- _Work instruction_
Restate word for word the lines of the entries below, starting with the line that holds "### Question" and ending with the line that holds "Tabulate the total", and no others.

- _Dataset extract_
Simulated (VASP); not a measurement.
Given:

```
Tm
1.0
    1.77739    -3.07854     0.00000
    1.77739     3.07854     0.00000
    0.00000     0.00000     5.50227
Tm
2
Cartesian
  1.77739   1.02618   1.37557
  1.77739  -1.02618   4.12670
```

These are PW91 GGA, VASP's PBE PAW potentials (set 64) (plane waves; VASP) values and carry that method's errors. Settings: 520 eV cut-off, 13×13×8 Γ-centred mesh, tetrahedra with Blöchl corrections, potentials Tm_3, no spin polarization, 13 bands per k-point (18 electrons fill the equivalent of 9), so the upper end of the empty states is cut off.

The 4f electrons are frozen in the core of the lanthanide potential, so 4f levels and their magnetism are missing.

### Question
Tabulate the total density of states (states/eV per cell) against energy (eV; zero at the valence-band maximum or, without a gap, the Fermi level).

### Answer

- _Result_
### Question
Tabulate the total density of states (states/eV per cell) against energy (eV; zero at the valence-band maximum or, without a gap, the Fermi level).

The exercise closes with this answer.